■ **Work order**:
Transcribe word for word the lines below from the line with "4 geometries from" through the line with "These are results", ends included.

■ **Listed entries**:
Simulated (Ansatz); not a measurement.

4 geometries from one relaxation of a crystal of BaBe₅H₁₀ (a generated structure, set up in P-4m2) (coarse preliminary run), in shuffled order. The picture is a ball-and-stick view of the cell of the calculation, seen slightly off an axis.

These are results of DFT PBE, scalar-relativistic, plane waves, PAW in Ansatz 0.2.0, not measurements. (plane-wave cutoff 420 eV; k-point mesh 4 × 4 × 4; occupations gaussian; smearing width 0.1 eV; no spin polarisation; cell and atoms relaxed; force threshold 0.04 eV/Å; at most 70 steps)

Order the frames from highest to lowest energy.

■ **Written reply**:
4 geometries from one relaxation of a crystal of BaBe₅H₁₀ (a generated structure, set up in P-4m2) (coarse preliminary run), in shuffled order. The picture is a ball-and-stick view of the cell of the calculation, seen slightly off an axis.

These are results of DFT PBE, scalar-relativistic, plane waves, PAW in Ansatz 0.2.0, not measurements. (plane-wave cutoff 420 eV; k-point mesh 4 × 4 × 4; occupations gaussian; smearing width 0.1 eV; no spin polarisation; cell and atoms relaxed; force threshold 0.04 eV/Å; at most 70 steps)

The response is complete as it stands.